_ _ _ _ _
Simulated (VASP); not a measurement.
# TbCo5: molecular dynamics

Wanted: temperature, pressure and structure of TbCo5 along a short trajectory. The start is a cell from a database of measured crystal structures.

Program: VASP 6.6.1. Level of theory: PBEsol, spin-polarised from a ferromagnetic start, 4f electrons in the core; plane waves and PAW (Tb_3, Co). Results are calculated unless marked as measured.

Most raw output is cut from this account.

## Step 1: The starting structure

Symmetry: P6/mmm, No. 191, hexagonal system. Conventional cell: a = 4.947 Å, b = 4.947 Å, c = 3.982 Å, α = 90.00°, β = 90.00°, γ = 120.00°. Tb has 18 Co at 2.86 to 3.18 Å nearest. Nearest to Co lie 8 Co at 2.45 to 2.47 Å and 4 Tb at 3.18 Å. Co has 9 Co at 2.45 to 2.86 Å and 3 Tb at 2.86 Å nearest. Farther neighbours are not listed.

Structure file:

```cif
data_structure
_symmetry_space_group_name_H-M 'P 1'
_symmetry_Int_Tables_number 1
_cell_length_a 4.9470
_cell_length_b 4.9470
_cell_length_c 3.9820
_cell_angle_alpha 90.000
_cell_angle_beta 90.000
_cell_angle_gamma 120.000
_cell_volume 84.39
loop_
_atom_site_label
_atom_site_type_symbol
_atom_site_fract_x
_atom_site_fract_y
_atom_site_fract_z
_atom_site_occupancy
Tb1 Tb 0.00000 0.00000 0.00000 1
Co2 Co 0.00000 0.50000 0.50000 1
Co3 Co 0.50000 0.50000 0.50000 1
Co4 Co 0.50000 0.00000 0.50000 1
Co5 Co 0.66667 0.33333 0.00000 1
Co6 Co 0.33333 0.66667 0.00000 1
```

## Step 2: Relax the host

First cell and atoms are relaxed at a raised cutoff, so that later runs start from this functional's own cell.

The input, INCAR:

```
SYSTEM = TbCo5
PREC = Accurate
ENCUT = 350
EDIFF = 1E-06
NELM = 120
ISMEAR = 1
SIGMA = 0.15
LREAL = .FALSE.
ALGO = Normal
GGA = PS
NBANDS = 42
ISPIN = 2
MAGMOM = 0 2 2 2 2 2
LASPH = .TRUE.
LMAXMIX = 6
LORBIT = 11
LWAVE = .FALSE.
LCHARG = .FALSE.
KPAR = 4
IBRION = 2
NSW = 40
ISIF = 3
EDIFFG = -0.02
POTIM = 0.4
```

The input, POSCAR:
_ _ _ _ _

ACTIVITY:
Write out exactly, please, the lines beginning at the start of the material and ending with the line that holds "## Step 1: The starting structure", both included.

RESPONSE BOX:
Simulated (VASP); not a measurement.
# TbCo5: molecular dynamics

Wanted: temperature, pressure and structure of TbCo5 along a short trajectory. The start is a cell from a database of measured crystal structures.

Program: VASP 6.6.1. Level of theory: PBEsol, spin-polarised from a ferromagnetic start, 4f electrons in the core; plane waves and PAW (Tb_3, Co). Results are calculated unless marked as measured.

Most raw output is cut from this account.

## Step 1: The starting structure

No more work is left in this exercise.